# [Excerpted records]
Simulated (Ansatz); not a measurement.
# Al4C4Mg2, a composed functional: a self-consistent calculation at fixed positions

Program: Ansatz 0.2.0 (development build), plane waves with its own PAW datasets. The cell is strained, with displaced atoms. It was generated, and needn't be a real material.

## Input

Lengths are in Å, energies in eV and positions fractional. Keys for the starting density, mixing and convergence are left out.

# [Work instruction]
Could you please repeat the data exactly as given?

# [Answer section]
Simulated (Ansatz); not a measurement.
# Al4C4Mg2, a composed functional: a self-consistent calculation at fixed positions

Program: Ansatz 0.2.0 (development build), plane waves with its own PAW datasets. The cell is strained, with displaced atoms. It was generated, and needn't be a real material.

## Input

Lengths are in Å, energies in eV and positions fractional. Keys for the starting density, mixing and convergence are left out.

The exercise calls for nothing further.